* **Record excerpts**
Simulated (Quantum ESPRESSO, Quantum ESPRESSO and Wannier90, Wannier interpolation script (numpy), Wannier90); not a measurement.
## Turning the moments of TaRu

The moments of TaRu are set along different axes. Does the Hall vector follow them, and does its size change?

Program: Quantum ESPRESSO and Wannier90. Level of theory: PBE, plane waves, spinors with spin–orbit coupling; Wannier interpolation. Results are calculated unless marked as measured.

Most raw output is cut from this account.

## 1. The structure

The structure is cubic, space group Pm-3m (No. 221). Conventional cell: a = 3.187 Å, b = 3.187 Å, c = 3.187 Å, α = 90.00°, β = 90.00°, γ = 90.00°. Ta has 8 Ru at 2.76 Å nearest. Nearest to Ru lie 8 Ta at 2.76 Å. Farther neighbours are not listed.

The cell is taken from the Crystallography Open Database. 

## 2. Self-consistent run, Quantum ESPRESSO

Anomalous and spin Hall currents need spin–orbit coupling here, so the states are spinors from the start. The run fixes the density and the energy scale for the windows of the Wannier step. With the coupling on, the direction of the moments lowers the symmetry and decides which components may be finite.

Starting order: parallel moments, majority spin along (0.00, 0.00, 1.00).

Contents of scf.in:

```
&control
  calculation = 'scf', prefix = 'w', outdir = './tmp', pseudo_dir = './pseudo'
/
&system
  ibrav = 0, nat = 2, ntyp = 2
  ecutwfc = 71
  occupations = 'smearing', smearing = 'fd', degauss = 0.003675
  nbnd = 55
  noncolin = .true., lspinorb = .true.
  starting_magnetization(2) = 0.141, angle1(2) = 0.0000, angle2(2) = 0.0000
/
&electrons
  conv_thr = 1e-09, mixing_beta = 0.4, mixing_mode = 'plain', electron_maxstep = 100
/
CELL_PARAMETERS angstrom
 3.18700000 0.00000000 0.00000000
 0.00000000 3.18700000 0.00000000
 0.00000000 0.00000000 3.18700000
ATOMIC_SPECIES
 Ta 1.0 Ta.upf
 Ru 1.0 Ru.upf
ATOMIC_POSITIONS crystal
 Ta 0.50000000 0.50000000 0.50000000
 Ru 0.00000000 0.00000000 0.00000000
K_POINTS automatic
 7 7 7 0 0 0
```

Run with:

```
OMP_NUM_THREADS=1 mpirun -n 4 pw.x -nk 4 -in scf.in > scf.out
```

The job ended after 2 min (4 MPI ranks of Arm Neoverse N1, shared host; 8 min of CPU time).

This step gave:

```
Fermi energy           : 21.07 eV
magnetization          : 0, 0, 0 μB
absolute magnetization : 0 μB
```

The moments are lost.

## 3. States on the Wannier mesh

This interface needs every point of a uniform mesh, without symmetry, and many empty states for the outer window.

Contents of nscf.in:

* **Work request**
Print, from the entries above, the line with "## 3. States on the Wannier mesh", the line with "This interface needs" and all lines between them, exactly and with nothing else.

* **Answer area**
## 3. States on the Wannier mesh

This interface needs every point of a uniform mesh, without symmetry, and many empty states for the outer window.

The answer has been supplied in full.